- Opening Delimiter -

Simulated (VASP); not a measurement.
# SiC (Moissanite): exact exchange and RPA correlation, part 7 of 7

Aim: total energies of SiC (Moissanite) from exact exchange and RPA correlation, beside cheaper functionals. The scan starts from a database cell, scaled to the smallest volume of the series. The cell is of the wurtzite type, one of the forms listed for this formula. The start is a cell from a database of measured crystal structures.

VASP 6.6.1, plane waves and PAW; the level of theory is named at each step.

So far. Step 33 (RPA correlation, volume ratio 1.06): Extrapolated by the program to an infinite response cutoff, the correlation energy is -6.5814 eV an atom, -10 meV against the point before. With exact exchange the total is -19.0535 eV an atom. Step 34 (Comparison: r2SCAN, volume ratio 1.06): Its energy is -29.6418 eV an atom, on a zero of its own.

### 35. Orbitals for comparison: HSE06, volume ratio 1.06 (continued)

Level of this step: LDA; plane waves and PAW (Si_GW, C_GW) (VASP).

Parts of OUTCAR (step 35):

- Closing Delimiter -

## [BRIEF]
Write out every line of the data exactly, leaving nothing out.

## [EXERCISE OUTPUT]
Simulated (VASP); not a measurement.
# SiC (Moissanite): exact exchange and RPA correlation, part 7 of 7

Aim: total energies of SiC (Moissanite) from exact exchange and RPA correlation, beside cheaper functionals. The scan starts from a database cell, scaled to the smallest volume of the series. The cell is of the wurtzite type, one of the forms listed for this formula. The start is a cell from a database of measured crystal structures.

VASP 6.6.1, plane waves and PAW; the level of theory is named at each step.

So far. Step 33 (RPA correlation, volume ratio 1.06): Extrapolated by the program to an infinite response cutoff, the correlation energy is -6.5814 eV an atom, -10 meV against the point before. With exact exchange the total is -19.0535 eV an atom. Step 34 (Comparison: r2SCAN, volume ratio 1.06): Its energy is -29.6418 eV an atom, on a zero of its own.

### 35. Orbitals for comparison: HSE06, volume ratio 1.06 (continued)

Level of this step: LDA; plane waves and PAW (Si_GW, C_GW) (VASP).

Parts of OUTCAR (step 35):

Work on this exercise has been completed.